• [Data section]:

━━━━━━━━━━━━━━━━━━━━

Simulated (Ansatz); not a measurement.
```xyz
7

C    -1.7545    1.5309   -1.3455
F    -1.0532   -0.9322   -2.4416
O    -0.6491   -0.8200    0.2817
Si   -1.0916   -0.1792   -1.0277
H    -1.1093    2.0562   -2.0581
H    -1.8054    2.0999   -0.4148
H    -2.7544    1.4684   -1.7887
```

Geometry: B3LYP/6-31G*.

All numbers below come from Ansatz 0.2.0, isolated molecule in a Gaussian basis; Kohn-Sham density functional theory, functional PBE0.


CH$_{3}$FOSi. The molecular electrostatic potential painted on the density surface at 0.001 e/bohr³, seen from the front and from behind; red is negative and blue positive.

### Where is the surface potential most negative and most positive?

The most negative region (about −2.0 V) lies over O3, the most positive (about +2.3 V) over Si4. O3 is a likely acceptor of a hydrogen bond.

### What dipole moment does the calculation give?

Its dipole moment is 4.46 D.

━━━━━━━━━━━━━━━━━━━━

• [Brief]: Copy the lines above exactly. Start with the line containing "### Where is", end with the line containing "### What dipole", and include both.

• [Written response]:
### Where is the surface potential most negative and most positive?

The most negative region (about −2.0 V) lies over O3, the most positive (about +2.3 V) over Si4. O3 is a likely acceptor of a hydrogen bond.

### What dipole moment does the calculation give?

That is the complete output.